One range is to be output from the listing below, exactly as written: the line with "Aim: the trend" to the line with "## (2) Bulk run of the lead", both kept.

++++++++++++++++++++

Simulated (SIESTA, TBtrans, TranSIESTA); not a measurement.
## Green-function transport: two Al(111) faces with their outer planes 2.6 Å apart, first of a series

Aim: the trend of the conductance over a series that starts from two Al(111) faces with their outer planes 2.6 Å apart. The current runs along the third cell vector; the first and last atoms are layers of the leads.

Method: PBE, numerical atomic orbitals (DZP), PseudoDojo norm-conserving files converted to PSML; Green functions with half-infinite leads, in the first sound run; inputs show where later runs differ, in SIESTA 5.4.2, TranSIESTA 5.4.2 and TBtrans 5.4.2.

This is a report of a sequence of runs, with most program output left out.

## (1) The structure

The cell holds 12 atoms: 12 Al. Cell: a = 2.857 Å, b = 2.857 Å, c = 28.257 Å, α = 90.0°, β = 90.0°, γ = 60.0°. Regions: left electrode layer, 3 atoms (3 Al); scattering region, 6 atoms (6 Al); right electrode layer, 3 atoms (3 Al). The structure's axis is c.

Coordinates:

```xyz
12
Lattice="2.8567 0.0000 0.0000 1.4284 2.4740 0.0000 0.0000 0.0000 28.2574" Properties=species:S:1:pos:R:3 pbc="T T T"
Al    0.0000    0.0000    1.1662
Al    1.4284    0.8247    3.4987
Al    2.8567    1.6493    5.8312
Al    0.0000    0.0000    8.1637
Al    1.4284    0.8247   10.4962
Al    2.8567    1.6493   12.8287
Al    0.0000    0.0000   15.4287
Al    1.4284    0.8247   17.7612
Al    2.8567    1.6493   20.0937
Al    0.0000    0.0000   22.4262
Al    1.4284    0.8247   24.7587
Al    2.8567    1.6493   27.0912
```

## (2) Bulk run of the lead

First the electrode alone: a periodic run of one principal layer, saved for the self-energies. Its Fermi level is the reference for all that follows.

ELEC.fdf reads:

++++++++++++++++++++

**Task result:**
Aim: the trend of the conductance over a series that starts from two Al(111) faces with their outer planes 2.6 Å apart. The current runs along the third cell vector; the first and last atoms are layers of the leads.

Method: PBE, numerical atomic orbitals (DZP), PseudoDojo norm-conserving files converted to PSML; Green functions with half-infinite leads, in the first sound run; inputs show where later runs differ, in SIESTA 5.4.2, TranSIESTA 5.4.2 and TBtrans 5.4.2.

This is a report of a sequence of runs, with most program output left out.

## (1) The structure

The cell holds 12 atoms: 12 Al. Cell: a = 2.857 Å, b = 2.857 Å, c = 28.257 Å, α = 90.0°, β = 90.0°, γ = 60.0°. Regions: left electrode layer, 3 atoms (3 Al); scattering region, 6 atoms (6 Al); right electrode layer, 3 atoms (3 Al). The structure's axis is c.

Coordinates:

```xyz
12
Lattice="2.8567 0.0000 0.0000 1.4284 2.4740 0.0000 0.0000 0.0000 28.2574" Properties=species:S:1:pos:R:3 pbc="T T T"
Al    0.0000    0.0000    1.1662
Al    1.4284    0.8247    3.4987
Al    2.8567    1.6493    5.8312
Al    0.0000    0.0000    8.1637
Al    1.4284    0.8247   10.4962
Al    2.8567    1.6493   12.8287
Al    0.0000    0.0000   15.4287
Al    1.4284    0.8247   17.7612
Al    2.8567    1.6493   20.0937
Al    0.0000    0.0000   22.4262
Al    1.4284    0.8247   24.7587
Al    2.8567    1.6493   27.0912
```

## (2) Bulk run of the lead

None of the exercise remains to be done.